ASSIGNED TASK
Locate, in the data below, the line that contains "symmetry. What changes?" and the line that contains "Symmetry was held"; reproduce exactly those two lines and every line between them, nothing more.

THE DATA
——————
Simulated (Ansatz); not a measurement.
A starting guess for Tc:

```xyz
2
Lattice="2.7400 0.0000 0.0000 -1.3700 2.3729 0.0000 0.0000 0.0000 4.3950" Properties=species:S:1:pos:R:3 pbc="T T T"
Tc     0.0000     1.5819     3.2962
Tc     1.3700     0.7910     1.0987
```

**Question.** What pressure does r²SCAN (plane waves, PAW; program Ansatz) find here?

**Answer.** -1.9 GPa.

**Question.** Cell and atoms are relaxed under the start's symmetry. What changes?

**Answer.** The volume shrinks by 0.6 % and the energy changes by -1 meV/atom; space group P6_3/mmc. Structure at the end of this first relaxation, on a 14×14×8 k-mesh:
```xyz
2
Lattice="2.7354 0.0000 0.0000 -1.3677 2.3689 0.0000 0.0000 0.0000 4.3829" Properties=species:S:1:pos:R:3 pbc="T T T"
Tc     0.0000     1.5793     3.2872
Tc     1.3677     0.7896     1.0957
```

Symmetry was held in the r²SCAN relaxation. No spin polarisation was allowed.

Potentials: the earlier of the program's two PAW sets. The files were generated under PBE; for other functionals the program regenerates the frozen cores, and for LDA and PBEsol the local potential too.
——————

RESPONSE BOX
**Question.** Cell and atoms are relaxed under the start's symmetry. What changes?

**Answer.** The volume shrinks by 0.6 % and the energy changes by -1 meV/atom; space group P6_3/mmc. Structure at the end of this first relaxation, on a 14×14×8 k-mesh:
```xyz
2
Lattice="2.7354 0.0000 0.0000 -1.3677 2.3689 0.0000 0.0000 0.0000 4.3829" Properties=species:S:1:pos:R:3 pbc="T T T"
Tc     0.0000     1.5793     3.2872
Tc     1.3677     0.7896     1.0957
```

Symmetry was held in the r²SCAN relaxation. No spin polarisation was allowed.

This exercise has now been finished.